*Supplied information:*
BEGIN

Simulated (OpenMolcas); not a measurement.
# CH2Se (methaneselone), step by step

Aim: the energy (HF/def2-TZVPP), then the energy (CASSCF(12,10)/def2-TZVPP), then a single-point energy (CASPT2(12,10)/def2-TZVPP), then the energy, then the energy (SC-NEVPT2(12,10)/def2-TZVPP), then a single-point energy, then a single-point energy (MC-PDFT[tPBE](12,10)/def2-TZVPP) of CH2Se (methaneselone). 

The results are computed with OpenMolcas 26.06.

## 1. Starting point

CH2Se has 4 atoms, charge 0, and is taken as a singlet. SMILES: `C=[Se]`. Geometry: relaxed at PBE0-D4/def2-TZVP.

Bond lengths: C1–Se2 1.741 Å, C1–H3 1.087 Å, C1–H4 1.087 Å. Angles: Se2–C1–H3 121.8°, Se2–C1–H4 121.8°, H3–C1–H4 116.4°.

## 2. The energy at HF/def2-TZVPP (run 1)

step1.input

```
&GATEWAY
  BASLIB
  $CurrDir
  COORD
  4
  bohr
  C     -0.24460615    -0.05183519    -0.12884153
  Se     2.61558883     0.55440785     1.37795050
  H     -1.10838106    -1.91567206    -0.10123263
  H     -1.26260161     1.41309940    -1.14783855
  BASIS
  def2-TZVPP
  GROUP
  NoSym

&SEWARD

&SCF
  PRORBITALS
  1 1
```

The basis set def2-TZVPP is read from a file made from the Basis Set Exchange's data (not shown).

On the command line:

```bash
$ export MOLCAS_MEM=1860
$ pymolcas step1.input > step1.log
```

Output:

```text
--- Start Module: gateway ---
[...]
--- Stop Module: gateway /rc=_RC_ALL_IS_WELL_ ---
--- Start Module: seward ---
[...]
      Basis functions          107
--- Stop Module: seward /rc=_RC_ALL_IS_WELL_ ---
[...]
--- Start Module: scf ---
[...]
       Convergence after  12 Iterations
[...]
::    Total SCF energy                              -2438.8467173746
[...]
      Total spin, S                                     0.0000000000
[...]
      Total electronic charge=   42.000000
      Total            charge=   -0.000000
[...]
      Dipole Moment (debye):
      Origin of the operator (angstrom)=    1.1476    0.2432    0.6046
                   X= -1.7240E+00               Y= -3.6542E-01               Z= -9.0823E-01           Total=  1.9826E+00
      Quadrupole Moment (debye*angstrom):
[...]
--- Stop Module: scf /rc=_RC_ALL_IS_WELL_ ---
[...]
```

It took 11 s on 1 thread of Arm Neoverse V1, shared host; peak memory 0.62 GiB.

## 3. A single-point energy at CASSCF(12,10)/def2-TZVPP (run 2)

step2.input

END

Up to and including the line with "The results are", repeat the entries exactly, beginning at their first line.

*Answer space:*
Simulated (OpenMolcas); not a measurement.
# CH2Se (methaneselone), step by step

Aim: the energy (HF/def2-TZVPP), then the energy (CASSCF(12,10)/def2-TZVPP), then a single-point energy (CASPT2(12,10)/def2-TZVPP), then the energy, then the energy (SC-NEVPT2(12,10)/def2-TZVPP), then a single-point energy, then a single-point energy (MC-PDFT[tPBE](12,10)/def2-TZVPP) of CH2Se (methaneselone). 

The results are computed with OpenMolcas 26.06.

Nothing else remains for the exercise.